**Work request**
Return every line below exactly as written.

━━━━━ Record excerpts ━━━━━

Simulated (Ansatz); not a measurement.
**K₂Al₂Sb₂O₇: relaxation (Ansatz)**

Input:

━━━━━

**Answer box**
Simulated (Ansatz); not a measurement.
**K₂Al₂Sb₂O₇: relaxation (Ansatz)**

Input:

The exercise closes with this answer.